┌─ EXTRACTED ENTRIES

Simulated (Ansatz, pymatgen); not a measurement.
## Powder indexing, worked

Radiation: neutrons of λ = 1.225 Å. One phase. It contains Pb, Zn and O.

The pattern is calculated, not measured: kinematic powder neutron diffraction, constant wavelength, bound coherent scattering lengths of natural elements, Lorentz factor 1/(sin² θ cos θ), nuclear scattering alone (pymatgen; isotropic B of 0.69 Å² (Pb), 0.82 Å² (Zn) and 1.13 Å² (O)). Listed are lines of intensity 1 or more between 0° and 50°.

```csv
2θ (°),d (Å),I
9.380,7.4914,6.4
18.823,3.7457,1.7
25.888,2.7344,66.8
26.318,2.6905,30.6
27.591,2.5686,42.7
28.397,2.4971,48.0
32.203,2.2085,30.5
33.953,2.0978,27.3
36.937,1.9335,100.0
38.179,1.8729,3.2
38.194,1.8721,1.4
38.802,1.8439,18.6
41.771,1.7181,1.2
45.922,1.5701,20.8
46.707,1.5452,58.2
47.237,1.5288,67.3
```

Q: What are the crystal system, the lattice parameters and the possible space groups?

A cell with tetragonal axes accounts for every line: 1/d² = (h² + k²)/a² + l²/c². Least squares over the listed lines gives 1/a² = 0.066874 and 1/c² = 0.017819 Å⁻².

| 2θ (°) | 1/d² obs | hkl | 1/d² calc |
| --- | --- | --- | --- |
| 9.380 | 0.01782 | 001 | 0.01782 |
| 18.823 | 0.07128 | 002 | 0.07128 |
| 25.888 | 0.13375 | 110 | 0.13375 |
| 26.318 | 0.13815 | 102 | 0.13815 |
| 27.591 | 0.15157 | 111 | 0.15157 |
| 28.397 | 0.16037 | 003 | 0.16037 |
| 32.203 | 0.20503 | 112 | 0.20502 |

└─

#### REQUIREMENT
Starting from the first line of the records above, retype each line exactly up to and including the one that contains "Radiation: neutrons of", and nothing more.

#### YOUR RESPONSE
Simulated (Ansatz, pymatgen); not a measurement.
## Powder indexing, worked

Radiation: neutrons of λ = 1.225 Å. One phase. It contains Pb, Zn and O.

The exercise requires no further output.